### [GIVEN DATA]
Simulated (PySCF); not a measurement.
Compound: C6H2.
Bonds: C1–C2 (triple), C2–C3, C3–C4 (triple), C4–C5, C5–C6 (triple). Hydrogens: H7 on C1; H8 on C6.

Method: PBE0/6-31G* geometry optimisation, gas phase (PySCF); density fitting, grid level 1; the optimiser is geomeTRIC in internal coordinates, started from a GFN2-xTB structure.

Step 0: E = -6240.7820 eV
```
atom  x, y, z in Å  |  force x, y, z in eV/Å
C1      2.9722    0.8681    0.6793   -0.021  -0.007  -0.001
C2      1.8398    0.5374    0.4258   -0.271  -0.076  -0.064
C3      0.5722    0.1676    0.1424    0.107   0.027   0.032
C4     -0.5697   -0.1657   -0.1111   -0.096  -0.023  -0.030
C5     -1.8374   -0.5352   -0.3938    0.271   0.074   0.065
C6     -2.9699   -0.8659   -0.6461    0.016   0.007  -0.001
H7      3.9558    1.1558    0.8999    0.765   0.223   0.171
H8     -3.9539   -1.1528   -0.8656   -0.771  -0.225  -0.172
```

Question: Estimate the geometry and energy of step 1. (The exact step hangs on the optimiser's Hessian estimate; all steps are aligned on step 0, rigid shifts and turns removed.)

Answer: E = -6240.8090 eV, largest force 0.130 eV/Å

### [WORK ITEM]
Set down the lines of the listing word for word, from its first line through the line containing "Question: Estimate the". Both of those lines belong in the answer, and no others do.

### [EXPECTED ANSWER]
Simulated (PySCF); not a measurement.
Compound: C6H2.
Bonds: C1–C2 (triple), C2–C3, C3–C4 (triple), C4–C5, C5–C6 (triple). Hydrogens: H7 on C1; H8 on C6.

Method: PBE0/6-31G* geometry optimisation, gas phase (PySCF); density fitting, grid level 1; the optimiser is geomeTRIC in internal coordinates, started from a GFN2-xTB structure.

Step 0: E = -6240.7820 eV
```
atom  x, y, z in Å  |  force x, y, z in eV/Å
C1      2.9722    0.8681    0.6793   -0.021  -0.007  -0.001
C2      1.8398    0.5374    0.4258   -0.271  -0.076  -0.064
C3      0.5722    0.1676    0.1424    0.107   0.027   0.032
C4     -0.5697   -0.1657   -0.1111   -0.096  -0.023  -0.030
C5     -1.8374   -0.5352   -0.3938    0.271   0.074   0.065
C6     -2.9699   -0.8659   -0.6461    0.016   0.007  -0.001
H7      3.9558    1.1558    0.8999    0.765   0.223   0.171
H8     -3.9539   -1.1528   -0.8656   -0.771  -0.225  -0.172
```

Question: Estimate the geometry and energy of step 1. (The exact step hangs on the optimiser's Hessian estimate; all steps are aligned on step 0, rigid shifts and turns removed.)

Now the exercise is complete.